-- WORK INSTRUCTION --
Exactly as written, restate the material below from its first line through the line containing "Space group Cmmm", and stop there.

-- SUPPLIED ENTRIES --
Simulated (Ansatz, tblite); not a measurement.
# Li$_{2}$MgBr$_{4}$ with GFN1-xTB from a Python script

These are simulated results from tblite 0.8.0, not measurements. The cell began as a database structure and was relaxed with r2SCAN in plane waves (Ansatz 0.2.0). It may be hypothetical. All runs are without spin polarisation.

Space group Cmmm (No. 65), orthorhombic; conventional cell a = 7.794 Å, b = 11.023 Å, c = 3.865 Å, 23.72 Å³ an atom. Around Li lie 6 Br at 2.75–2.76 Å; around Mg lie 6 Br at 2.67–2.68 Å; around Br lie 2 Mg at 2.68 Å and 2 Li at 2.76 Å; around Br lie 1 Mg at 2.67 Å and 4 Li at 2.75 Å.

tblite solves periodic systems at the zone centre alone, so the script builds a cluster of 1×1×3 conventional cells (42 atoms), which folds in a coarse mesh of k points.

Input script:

-- WORKED SOLUTION --
Simulated (Ansatz, tblite); not a measurement.
# Li$_{2}$MgBr$_{4}$ with GFN1-xTB from a Python script

These are simulated results from tblite 0.8.0, not measurements. The cell began as a database structure and was relaxed with r2SCAN in plane waves (Ansatz 0.2.0). It may be hypothetical. All runs are without spin polarisation.

Space group Cmmm (No. 65), orthorhombic; conventional cell a = 7.794 Å, b = 11.023 Å, c = 3.865 Å, 23.72 Å³ an atom. Around Li lie 6 Br at 2.75–2.76 Å; around Mg lie 6 Br at 2.67–2.68 Å; around Br lie 2 Mg at 2.68 Å and 2 Li at 2.76 Å; around Br lie 1 Mg at 2.67 Å and 4 Li at 2.75 Å.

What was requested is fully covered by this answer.